= = = = =
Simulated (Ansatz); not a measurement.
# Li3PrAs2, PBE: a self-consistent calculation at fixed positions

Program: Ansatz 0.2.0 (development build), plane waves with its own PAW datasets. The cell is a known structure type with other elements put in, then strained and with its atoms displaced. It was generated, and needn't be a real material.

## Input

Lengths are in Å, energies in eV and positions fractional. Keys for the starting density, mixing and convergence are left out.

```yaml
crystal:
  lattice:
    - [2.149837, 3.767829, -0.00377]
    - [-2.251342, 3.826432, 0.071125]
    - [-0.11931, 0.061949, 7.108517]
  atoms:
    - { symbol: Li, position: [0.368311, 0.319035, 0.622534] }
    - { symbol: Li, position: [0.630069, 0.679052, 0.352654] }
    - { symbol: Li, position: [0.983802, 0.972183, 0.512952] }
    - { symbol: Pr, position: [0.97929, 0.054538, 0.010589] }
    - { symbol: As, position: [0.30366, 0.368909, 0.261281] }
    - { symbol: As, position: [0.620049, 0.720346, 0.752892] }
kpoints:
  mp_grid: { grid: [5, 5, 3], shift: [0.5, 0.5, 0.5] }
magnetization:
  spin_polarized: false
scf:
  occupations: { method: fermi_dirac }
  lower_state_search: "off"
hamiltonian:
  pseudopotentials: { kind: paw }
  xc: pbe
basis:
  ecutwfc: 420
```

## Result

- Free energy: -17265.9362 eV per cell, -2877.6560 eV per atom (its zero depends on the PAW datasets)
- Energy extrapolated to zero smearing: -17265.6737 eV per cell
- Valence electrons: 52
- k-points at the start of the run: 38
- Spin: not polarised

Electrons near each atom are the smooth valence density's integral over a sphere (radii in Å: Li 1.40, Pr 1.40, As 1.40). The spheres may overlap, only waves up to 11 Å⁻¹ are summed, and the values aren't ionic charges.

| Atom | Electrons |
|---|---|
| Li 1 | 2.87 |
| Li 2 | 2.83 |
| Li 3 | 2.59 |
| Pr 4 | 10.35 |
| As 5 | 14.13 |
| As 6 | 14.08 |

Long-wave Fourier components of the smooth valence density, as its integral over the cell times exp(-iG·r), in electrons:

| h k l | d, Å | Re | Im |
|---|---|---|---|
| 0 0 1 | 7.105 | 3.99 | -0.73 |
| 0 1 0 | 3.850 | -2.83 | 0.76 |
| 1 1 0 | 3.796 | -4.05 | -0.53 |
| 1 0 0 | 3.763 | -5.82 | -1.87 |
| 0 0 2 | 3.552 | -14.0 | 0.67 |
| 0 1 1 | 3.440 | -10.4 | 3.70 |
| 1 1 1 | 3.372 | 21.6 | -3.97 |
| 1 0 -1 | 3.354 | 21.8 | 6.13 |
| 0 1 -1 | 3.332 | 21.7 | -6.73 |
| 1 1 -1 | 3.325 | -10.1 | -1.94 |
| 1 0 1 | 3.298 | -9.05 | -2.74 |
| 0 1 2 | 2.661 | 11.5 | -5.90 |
= = = = =

| Work order |
Return, exactly, the lines from the first line of the records above to the line containing "6 | 14.08 |", both included.

| Expected answer |
Simulated (Ansatz); not a measurement.
# Li3PrAs2, PBE: a self-consistent calculation at fixed positions

Program: Ansatz 0.2.0 (development build), plane waves with its own PAW datasets. The cell is a known structure type with other elements put in, then strained and with its atoms displaced. It was generated, and needn't be a real material.

## Input

Lengths are in Å, energies in eV and positions fractional. Keys for the starting density, mixing and convergence are left out.

```yaml
crystal:
  lattice:
    - [2.149837, 3.767829, -0.00377]
    - [-2.251342, 3.826432, 0.071125]
    - [-0.11931, 0.061949, 7.108517]
  atoms:
    - { symbol: Li, position: [0.368311, 0.319035, 0.622534] }
    - { symbol: Li, position: [0.630069, 0.679052, 0.352654] }
    - { symbol: Li, position: [0.983802, 0.972183, 0.512952] }
    - { symbol: Pr, position: [0.97929, 0.054538, 0.010589] }
    - { symbol: As, position: [0.30366, 0.368909, 0.261281] }
    - { symbol: As, position: [0.620049, 0.720346, 0.752892] }
kpoints:
  mp_grid: { grid: [5, 5, 3], shift: [0.5, 0.5, 0.5] }
magnetization:
  spin_polarized: false
scf:
  occupations: { method: fermi_dirac }
  lower_state_search: "off"
hamiltonian:
  pseudopotentials: { kind: paw }
  xc: pbe
basis:
  ecutwfc: 420
```

## Result

- Free energy: -17265.9362 eV per cell, -2877.6560 eV per atom (its zero depends on the PAW datasets)
- Energy extrapolated to zero smearing: -17265.6737 eV per cell
- Valence electrons: 52
- k-points at the start of the run: 38
- Spin: not polarised

Electrons near each atom are the smooth valence density's integral over a sphere (radii in Å: Li 1.40, Pr 1.40, As 1.40). The spheres may overlap, only waves up to 11 Å⁻¹ are summed, and the values aren't ionic charges.

| Atom | Electrons |
|---|---|
| Li 1 | 2.87 |
| Li 2 | 2.83 |
| Li 3 | 2.59 |
| Pr 4 | 10.35 |
| As 5 | 14.13 |
| As 6 | 14.08 |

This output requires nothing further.